◆ PROVIDED MATERIAL:
-- -- --
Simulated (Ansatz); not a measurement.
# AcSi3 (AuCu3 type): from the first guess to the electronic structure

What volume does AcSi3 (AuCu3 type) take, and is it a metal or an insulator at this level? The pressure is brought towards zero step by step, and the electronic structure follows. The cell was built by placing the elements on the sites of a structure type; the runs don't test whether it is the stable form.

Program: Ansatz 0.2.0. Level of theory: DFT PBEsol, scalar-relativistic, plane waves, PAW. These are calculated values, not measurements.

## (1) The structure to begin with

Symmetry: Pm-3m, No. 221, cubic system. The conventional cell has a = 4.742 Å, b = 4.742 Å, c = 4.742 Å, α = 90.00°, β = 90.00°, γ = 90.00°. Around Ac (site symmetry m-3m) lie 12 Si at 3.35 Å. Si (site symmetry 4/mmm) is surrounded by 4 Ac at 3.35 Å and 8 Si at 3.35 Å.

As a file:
-- -- --

◆ WORK ITEM:
The material above must be returned word for word, complete.

◆ WRITTEN SOLUTION:
Simulated (Ansatz); not a measurement.
# AcSi3 (AuCu3 type): from the first guess to the electronic structure

What volume does AcSi3 (AuCu3 type) take, and is it a metal or an insulator at this level? The pressure is brought towards zero step by step, and the electronic structure follows. The cell was built by placing the elements on the sites of a structure type; the runs don't test whether it is the stable form.

Program: Ansatz 0.2.0. Level of theory: DFT PBEsol, scalar-relativistic, plane waves, PAW. These are calculated values, not measurements.

## (1) The structure to begin with

Symmetry: Pm-3m, No. 221, cubic system. The conventional cell has a = 4.742 Å, b = 4.742 Å, c = 4.742 Å, α = 90.00°, β = 90.00°, γ = 90.00°. Around Ac (site symmetry m-3m) lie 12 Si at 3.35 Å. Si (site symmetry 4/mmm) is surrounded by 4 Ac at 3.35 Å and 8 Si at 3.35 Å.

As a file:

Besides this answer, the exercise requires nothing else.